──────

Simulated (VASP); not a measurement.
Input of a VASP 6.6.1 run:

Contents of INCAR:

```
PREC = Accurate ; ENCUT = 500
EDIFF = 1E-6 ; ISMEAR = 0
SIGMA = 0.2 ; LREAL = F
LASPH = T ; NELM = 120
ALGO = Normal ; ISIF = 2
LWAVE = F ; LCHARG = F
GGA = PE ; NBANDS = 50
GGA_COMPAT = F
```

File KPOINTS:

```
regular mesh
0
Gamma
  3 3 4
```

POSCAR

──────

ASSIGNMENT:
Exactly as they appear above, return all of the records.

EXERCISE OUTPUT:
Simulated (VASP); not a measurement.
Input of a VASP 6.6.1 run:

Contents of INCAR:

```
PREC = Accurate ; ENCUT = 500
EDIFF = 1E-6 ; ISMEAR = 0
SIGMA = 0.2 ; LREAL = F
LASPH = T ; NELM = 120
ALGO = Normal ; ISIF = 2
LWAVE = F ; LCHARG = F
GGA = PE ; NBANDS = 50
GGA_COMPAT = F
```

File KPOINTS:

```
regular mesh
0
Gamma
  3 3 4
```

POSCAR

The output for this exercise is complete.